**ACTION ITEM:** Please write out, exactly as given, every line of the entries below up to and including the line with "What to keep".

________________________

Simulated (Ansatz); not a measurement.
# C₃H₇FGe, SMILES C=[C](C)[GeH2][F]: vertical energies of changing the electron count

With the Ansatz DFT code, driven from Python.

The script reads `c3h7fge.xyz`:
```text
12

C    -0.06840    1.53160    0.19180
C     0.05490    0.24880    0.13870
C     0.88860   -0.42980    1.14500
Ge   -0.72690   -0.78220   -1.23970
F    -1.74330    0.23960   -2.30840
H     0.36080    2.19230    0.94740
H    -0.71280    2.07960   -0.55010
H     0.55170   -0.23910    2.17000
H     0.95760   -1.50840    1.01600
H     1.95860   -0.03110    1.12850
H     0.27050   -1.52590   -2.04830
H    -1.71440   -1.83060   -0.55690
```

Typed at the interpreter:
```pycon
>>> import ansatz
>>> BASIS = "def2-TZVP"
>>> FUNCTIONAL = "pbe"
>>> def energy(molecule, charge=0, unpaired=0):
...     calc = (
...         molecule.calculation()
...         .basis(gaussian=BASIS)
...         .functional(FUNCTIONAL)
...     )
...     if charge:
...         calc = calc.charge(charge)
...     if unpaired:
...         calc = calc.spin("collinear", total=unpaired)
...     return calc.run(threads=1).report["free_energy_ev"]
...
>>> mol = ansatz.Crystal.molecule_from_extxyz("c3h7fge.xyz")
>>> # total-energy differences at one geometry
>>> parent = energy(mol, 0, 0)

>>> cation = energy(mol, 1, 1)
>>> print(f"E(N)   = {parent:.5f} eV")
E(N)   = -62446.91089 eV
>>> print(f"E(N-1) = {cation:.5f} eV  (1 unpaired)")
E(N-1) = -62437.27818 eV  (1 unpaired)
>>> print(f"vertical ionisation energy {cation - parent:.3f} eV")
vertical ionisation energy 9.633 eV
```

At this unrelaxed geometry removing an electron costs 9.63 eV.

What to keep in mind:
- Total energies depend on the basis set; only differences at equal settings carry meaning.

________________________

**ANSWER BOX:**
Simulated (Ansatz); not a measurement.
# C₃H₇FGe, SMILES C=[C](C)[GeH2][F]: vertical energies of changing the electron count

With the Ansatz DFT code, driven from Python.

The script reads `c3h7fge.xyz`:
```text
12

C    -0.06840    1.53160    0.19180
C     0.05490    0.24880    0.13870
C     0.88860   -0.42980    1.14500
Ge   -0.72690   -0.78220   -1.23970
F    -1.74330    0.23960   -2.30840
H     0.36080    2.19230    0.94740
H    -0.71280    2.07960   -0.55010
H     0.55170   -0.23910    2.17000
H     0.95760   -1.50840    1.01600
H     1.95860   -0.03110    1.12850
H     0.27050   -1.52590   -2.04830
H    -1.71440   -1.83060   -0.55690
```

Typed at the interpreter:
```pycon
>>> import ansatz
>>> BASIS = "def2-TZVP"
>>> FUNCTIONAL = "pbe"
>>> def energy(molecule, charge=0, unpaired=0):
...     calc = (
...         molecule.calculation()
...         .basis(gaussian=BASIS)
...         .functional(FUNCTIONAL)
...     )
...     if charge:
...         calc = calc.charge(charge)
...     if unpaired:
...         calc = calc.spin("collinear", total=unpaired)
...     return calc.run(threads=1).report["free_energy_ev"]
...
>>> mol = ansatz.Crystal.molecule_from_extxyz("c3h7fge.xyz")
>>> # total-energy differences at one geometry
>>> parent = energy(mol, 0, 0)

>>> cation = energy(mol, 1, 1)
>>> print(f"E(N)   = {parent:.5f} eV")
E(N)   = -62446.91089 eV
>>> print(f"E(N-1) = {cation:.5f} eV  (1 unpaired)")
E(N-1) = -62437.27818 eV  (1 unpaired)
>>> print(f"vertical ionisation energy {cation - parent:.3f} eV")
vertical ionisation energy 9.633 eV
```

At this unrelaxed geometry removing an electron costs 9.63 eV.

What to keep in mind:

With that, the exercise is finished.